Once the line with "0.6983 | 0.2500 |" is found in the entries below, print it and each following line exactly, stopping after the line with "One atom of"; print nothing else.

Dataset content section start
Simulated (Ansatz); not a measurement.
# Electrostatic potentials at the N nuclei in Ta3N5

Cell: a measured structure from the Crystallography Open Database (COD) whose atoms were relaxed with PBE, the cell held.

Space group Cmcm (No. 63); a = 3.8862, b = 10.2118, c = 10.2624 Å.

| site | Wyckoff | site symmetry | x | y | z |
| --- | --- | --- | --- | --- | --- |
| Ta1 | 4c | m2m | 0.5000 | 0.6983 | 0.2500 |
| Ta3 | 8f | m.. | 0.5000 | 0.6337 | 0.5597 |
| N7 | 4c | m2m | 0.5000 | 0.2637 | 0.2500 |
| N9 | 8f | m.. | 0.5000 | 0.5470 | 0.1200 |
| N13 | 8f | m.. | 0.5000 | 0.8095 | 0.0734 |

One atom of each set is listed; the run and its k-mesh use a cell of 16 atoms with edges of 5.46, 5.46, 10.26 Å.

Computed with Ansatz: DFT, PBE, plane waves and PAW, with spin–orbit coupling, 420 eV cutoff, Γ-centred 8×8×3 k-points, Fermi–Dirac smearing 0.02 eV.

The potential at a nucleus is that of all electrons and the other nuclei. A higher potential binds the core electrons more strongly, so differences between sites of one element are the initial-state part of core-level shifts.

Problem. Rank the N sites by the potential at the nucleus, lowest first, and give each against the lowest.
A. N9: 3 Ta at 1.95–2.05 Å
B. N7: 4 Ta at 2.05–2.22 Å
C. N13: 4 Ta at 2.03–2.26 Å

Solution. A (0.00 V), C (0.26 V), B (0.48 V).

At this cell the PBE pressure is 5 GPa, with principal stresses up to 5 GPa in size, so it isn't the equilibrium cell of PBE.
Dataset content section end

> Answer section:
| Ta1 | 4c | m2m | 0.5000 | 0.6983 | 0.2500 |
| Ta3 | 8f | m.. | 0.5000 | 0.6337 | 0.5597 |
| N7 | 4c | m2m | 0.5000 | 0.2637 | 0.2500 |
| N9 | 8f | m.. | 0.5000 | 0.5470 | 0.1200 |
| N13 | 8f | m.. | 0.5000 | 0.8095 | 0.0734 |

One atom of each set is listed; the run and its k-mesh use a cell of 16 atoms with edges of 5.46, 5.46, 10.26 Å.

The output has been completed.